'''

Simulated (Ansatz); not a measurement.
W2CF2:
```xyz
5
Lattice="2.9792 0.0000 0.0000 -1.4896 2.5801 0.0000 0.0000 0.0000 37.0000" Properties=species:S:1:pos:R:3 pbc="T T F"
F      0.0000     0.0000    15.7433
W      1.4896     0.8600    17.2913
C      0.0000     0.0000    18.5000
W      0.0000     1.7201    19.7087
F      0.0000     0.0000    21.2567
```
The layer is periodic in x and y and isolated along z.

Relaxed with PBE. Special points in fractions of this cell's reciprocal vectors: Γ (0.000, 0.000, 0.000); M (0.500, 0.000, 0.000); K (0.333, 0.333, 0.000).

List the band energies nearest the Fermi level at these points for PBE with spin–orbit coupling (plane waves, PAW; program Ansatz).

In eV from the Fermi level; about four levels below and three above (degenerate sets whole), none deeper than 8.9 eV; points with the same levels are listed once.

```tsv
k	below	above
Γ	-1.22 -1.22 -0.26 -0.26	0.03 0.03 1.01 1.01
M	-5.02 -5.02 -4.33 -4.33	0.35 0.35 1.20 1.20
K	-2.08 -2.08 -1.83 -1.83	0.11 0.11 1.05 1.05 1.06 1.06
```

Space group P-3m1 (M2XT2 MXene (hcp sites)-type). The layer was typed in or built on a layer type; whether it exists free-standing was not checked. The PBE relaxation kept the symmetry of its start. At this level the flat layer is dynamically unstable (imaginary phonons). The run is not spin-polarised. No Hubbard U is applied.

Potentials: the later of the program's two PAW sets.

'''

◆ Activity:
Set down exactly the lines above that run from the start of the listing to the line with "The layer is". Leave out every later line.

◆ Reply:
Simulated (Ansatz); not a measurement.
W2CF2:
```xyz
5
Lattice="2.9792 0.0000 0.0000 -1.4896 2.5801 0.0000 0.0000 0.0000 37.0000" Properties=species:S:1:pos:R:3 pbc="T T F"
F      0.0000     0.0000    15.7433
W      1.4896     0.8600    17.2913
C      0.0000     0.0000    18.5000
W      0.0000     1.7201    19.7087
F      0.0000     0.0000    21.2567
```
The layer is periodic in x and y and isolated along z.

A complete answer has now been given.